**Excerpted data:**
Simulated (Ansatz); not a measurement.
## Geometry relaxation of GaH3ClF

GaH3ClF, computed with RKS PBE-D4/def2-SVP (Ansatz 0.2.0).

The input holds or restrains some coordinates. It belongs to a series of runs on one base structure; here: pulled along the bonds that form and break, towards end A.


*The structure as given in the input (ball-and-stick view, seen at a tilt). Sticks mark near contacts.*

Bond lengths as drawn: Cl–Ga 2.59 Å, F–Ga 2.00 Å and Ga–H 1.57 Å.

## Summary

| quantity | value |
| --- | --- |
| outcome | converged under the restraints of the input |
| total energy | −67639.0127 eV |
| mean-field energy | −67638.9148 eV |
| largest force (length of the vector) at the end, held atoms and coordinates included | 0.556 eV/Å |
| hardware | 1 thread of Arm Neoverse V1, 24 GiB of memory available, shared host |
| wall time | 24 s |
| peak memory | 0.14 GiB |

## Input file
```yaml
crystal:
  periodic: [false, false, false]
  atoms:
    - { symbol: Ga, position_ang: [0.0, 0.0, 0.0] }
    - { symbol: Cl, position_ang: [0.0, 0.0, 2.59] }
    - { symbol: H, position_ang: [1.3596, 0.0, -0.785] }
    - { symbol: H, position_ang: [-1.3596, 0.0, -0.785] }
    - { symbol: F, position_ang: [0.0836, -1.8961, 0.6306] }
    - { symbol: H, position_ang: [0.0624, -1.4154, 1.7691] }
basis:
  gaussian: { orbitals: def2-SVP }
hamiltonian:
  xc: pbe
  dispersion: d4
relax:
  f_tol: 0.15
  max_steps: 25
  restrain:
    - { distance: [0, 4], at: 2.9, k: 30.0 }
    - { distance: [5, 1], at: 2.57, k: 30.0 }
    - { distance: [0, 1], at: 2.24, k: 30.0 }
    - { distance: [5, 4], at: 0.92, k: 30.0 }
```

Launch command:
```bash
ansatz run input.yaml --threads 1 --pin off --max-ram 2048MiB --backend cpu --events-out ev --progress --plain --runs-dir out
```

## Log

**Work item:**
Please transcribe the material line by line, exactly, from its opening line through the line that contains "The input holds".

**Exercise result:**
Simulated (Ansatz); not a measurement.
## Geometry relaxation of GaH3ClF

GaH3ClF, computed with RKS PBE-D4/def2-SVP (Ansatz 0.2.0).

The input holds or restrains some coordinates. It belongs to a series of runs on one base structure; here: pulled along the bonds that form and break, towards end A.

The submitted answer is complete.